[BRIEF]:
Nothing may be changed. Give the entries below again exactly.

-- GIVEN DATA follows --
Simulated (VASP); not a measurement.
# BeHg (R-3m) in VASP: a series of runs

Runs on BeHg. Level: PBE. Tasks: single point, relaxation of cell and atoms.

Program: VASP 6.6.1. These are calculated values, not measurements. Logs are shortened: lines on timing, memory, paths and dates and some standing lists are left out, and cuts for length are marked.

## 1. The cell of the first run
-- GIVEN DATA concluded --

[RESPONSE BOX]:
Simulated (VASP); not a measurement.
# BeHg (R-3m) in VASP: a series of runs

Runs on BeHg. Level: PBE. Tasks: single point, relaxation of cell and atoms.

Program: VASP 6.6.1. These are calculated values, not measurements. Logs are shortened: lines on timing, memory, paths and dates and some standing lists are left out, and cuts for length are marked.

## 1. The cell of the first run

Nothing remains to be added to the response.